_Action item_
Exactly as written, return every line of the data below.

_Extracted data_
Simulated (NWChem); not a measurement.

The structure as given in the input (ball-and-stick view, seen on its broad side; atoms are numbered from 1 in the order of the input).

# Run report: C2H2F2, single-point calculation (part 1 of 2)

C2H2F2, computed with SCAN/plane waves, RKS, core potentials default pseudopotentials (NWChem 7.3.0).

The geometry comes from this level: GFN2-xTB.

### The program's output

_Written response_
Simulated (NWChem); not a measurement.

The structure as given in the input (ball-and-stick view, seen on its broad side; atoms are numbered from 1 in the order of the input).

# Run report: C2H2F2, single-point calculation (part 1 of 2)

C2H2F2, computed with SCAN/plane waves, RKS, core potentials default pseudopotentials (NWChem 7.3.0).

The geometry comes from this level: GFN2-xTB.

### The program's output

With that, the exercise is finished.